SUPPLIED RECORDS Start Marker

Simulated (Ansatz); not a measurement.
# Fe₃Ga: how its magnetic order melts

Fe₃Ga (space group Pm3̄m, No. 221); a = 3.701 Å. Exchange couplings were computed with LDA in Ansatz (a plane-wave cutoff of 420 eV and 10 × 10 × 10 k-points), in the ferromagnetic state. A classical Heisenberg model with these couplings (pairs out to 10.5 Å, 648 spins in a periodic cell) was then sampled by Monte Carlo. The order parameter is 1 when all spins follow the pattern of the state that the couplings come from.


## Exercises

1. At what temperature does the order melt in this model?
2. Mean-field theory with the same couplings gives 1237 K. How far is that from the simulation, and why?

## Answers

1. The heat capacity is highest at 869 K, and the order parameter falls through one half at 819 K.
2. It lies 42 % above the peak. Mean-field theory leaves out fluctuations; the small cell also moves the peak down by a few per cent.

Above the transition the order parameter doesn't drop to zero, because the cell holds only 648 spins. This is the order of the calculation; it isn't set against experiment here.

SUPPLIED RECORDS End Marker

[WORK ITEM]:
Look above for the line containing "1. At what temperature" and the line containing "2. It lies 42". Transcribe both, with the lines between them, exactly.

[YOUR RESPONSE]:
1. At what temperature does the order melt in this model?
2. Mean-field theory with the same couplings gives 1237 K. How far is that from the simulation, and why?

## Answers

1. The heat capacity is highest at 869 K, and the order parameter falls through one half at 819 K.
2. It lies 42 % above the peak. Mean-field theory leaves out fluctuations; the small cell also moves the peak down by a few per cent.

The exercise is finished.